Retype the entries below word for word, leaving none out.

++++++
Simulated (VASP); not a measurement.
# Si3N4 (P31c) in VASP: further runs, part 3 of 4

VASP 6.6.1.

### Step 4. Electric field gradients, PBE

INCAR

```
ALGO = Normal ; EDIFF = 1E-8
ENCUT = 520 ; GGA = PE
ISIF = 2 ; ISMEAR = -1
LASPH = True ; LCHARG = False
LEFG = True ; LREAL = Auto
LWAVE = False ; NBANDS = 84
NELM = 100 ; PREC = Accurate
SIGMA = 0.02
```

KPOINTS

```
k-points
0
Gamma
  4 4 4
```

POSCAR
++++++

Exercise output =
Simulated (VASP); not a measurement.
# Si3N4 (P31c) in VASP: further runs, part 3 of 4

VASP 6.6.1.

### Step 4. Electric field gradients, PBE

INCAR

```
ALGO = Normal ; EDIFF = 1E-8
ENCUT = 520 ; GGA = PE
ISIF = 2 ; ISMEAR = -1
LASPH = True ; LCHARG = False
LEFG = True ; LREAL = Auto
LWAVE = False ; NBANDS = 84
NELM = 100 ; PREC = Accurate
SIGMA = 0.02
```

KPOINTS

```
k-points
0
Gamma
  4 4 4
```

POSCAR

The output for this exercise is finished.